• **ACTION ITEM**: Your output should be the lines from the start of the data through the line containing "Case: relaxed at 3 GPa.", exactly and nothing more.

• **RECORD EXTRACTS**:
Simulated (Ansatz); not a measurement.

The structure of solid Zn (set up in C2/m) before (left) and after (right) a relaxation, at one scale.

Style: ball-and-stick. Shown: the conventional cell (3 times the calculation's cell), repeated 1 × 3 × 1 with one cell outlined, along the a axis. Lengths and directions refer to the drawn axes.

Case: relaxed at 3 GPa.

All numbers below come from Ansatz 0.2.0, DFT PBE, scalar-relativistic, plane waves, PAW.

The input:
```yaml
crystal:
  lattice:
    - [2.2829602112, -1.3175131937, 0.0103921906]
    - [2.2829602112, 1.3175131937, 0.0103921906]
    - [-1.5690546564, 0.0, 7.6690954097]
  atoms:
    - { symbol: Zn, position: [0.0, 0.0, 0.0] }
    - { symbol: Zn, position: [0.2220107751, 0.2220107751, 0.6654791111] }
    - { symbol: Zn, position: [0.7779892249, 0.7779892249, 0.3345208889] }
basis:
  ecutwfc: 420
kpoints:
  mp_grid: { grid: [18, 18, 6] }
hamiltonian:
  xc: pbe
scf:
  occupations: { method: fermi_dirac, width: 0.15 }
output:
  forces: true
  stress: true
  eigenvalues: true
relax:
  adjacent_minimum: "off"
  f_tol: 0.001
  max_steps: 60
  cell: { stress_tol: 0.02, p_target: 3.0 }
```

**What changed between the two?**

• **EXPECTED ANSWER**:
Simulated (Ansatz); not a measurement.

The structure of solid Zn (set up in C2/m) before (left) and after (right) a relaxation, at one scale.

Style: ball-and-stick. Shown: the conventional cell (3 times the calculation's cell), repeated 1 × 3 × 1 with one cell outlined, along the a axis. Lengths and directions refer to the drawn axes.

Case: relaxed at 3 GPa.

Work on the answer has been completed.